BEGIN

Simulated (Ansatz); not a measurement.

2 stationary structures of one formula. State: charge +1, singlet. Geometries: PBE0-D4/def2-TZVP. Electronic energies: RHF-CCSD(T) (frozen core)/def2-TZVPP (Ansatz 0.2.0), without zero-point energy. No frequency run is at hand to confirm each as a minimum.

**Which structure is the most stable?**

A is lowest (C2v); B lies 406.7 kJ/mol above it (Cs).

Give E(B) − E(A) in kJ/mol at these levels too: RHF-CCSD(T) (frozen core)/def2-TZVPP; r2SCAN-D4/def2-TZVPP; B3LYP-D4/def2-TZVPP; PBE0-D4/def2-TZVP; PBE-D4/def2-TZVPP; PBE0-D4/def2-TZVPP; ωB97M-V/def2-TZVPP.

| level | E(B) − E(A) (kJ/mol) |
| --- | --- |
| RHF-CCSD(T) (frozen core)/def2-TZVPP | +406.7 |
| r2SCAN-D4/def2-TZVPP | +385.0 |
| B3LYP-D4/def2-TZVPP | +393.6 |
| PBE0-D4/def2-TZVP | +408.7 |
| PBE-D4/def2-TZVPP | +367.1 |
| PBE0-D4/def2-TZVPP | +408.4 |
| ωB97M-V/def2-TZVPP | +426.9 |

END

● **Assignment**
Output the listing above word for word, from the opening line through the line that contains "PBE0-D4/def2-TZVPP | +408.4 |", and leave out everything after it.

● **Solution**
Simulated (Ansatz); not a measurement.

2 stationary structures of one formula. State: charge +1, singlet. Geometries: PBE0-D4/def2-TZVP. Electronic energies: RHF-CCSD(T) (frozen core)/def2-TZVPP (Ansatz 0.2.0), without zero-point energy. No frequency run is at hand to confirm each as a minimum.

**Which structure is the most stable?**

A is lowest (C2v); B lies 406.7 kJ/mol above it (Cs).

Give E(B) − E(A) in kJ/mol at these levels too: RHF-CCSD(T) (frozen core)/def2-TZVPP; r2SCAN-D4/def2-TZVPP; B3LYP-D4/def2-TZVPP; PBE0-D4/def2-TZVP; PBE-D4/def2-TZVPP; PBE0-D4/def2-TZVPP; ωB97M-V/def2-TZVPP.

| level | E(B) − E(A) (kJ/mol) |
| --- | --- |
| RHF-CCSD(T) (frozen core)/def2-TZVPP | +406.7 |
| r2SCAN-D4/def2-TZVPP | +385.0 |
| B3LYP-D4/def2-TZVPP | +393.6 |
| PBE0-D4/def2-TZVP | +408.7 |
| PBE-D4/def2-TZVPP | +367.1 |
| PBE0-D4/def2-TZVPP | +408.4 |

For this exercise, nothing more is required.